Brief:
Stopping right after the line with "Fig. 1. The", please reproduce the material below exactly from its first line.

※ ※ ※

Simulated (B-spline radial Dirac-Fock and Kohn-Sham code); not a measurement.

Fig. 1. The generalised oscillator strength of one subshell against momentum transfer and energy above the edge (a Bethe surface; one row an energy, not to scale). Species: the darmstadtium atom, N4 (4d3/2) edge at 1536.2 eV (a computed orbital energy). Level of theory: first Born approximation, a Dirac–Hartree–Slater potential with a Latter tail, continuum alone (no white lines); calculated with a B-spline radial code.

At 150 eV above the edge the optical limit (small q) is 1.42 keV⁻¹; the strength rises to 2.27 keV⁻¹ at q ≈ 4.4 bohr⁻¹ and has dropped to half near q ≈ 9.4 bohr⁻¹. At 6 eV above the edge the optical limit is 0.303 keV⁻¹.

※ ※ ※

Reply:
Simulated (B-spline radial Dirac-Fock and Kohn-Sham code); not a measurement.

Fig. 1. The generalised oscillator strength of one subshell against momentum transfer and energy above the edge (a Bethe surface; one row an energy, not to scale). Species: the darmstadtium atom, N4 (4d3/2) edge at 1536.2 eV (a computed orbital energy). Level of theory: first Born approximation, a Dirac–Hartree–Slater potential with a Latter tail, continuum alone (no white lines); calculated with a B-spline radial code.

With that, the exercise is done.